### Data records
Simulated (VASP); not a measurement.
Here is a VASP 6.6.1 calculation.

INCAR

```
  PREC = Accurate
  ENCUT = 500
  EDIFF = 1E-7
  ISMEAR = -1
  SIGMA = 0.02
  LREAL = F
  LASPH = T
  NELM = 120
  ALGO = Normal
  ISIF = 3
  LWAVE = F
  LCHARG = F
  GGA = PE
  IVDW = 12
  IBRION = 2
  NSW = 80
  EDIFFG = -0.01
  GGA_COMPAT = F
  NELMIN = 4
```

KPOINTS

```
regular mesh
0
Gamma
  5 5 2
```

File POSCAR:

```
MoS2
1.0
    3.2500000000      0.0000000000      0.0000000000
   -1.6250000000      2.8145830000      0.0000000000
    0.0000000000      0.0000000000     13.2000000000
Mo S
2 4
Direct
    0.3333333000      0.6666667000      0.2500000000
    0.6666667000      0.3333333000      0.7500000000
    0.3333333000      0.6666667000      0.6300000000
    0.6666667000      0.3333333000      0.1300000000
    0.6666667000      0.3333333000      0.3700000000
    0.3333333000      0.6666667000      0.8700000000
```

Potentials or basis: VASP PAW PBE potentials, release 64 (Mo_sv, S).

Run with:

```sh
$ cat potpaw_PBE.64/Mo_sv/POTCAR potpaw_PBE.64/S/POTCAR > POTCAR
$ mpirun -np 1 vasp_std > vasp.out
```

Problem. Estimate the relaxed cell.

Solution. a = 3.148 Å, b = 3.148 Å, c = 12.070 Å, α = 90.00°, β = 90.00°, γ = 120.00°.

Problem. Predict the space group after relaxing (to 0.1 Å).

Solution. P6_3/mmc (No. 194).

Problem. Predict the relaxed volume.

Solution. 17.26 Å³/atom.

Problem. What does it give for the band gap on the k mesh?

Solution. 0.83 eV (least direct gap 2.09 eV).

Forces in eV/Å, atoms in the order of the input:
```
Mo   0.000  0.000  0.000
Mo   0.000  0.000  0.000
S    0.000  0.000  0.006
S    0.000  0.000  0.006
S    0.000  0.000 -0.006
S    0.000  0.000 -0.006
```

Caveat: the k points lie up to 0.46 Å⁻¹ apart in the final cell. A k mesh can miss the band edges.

### Work item
Would you copy, word for word, only the lines from the start of the listing to the one that contains "Solution. 17.26 Å³/atom.", both included?

### Answer section
Simulated (VASP); not a measurement.
Here is a VASP 6.6.1 calculation.

INCAR

```
  PREC = Accurate
  ENCUT = 500
  EDIFF = 1E-7
  ISMEAR = -1
  SIGMA = 0.02
  LREAL = F
  LASPH = T
  NELM = 120
  ALGO = Normal
  ISIF = 3
  LWAVE = F
  LCHARG = F
  GGA = PE
  IVDW = 12
  IBRION = 2
  NSW = 80
  EDIFFG = -0.01
  GGA_COMPAT = F
  NELMIN = 4
```

KPOINTS

```
regular mesh
0
Gamma
  5 5 2
```

File POSCAR:

```
MoS2
1.0
    3.2500000000      0.0000000000      0.0000000000
   -1.6250000000      2.8145830000      0.0000000000
    0.0000000000      0.0000000000     13.2000000000
Mo S
2 4
Direct
    0.3333333000      0.6666667000      0.2500000000
    0.6666667000      0.3333333000      0.7500000000
    0.3333333000      0.6666667000      0.6300000000
    0.6666667000      0.3333333000      0.1300000000
    0.6666667000      0.3333333000      0.3700000000
    0.3333333000      0.6666667000      0.8700000000
```

Potentials or basis: VASP PAW PBE potentials, release 64 (Mo_sv, S).

Run with:

```sh
$ cat potpaw_PBE.64/Mo_sv/POTCAR potpaw_PBE.64/S/POTCAR > POTCAR
$ mpirun -np 1 vasp_std > vasp.out
```

Problem. Estimate the relaxed cell.

Solution. a = 3.148 Å, b = 3.148 Å, c = 12.070 Å, α = 90.00°, β = 90.00°, γ = 120.00°.

Problem. Predict the space group after relaxing (to 0.1 Å).

Solution. P6_3/mmc (No. 194).

Problem. Predict the relaxed volume.

Solution. 17.26 Å³/atom.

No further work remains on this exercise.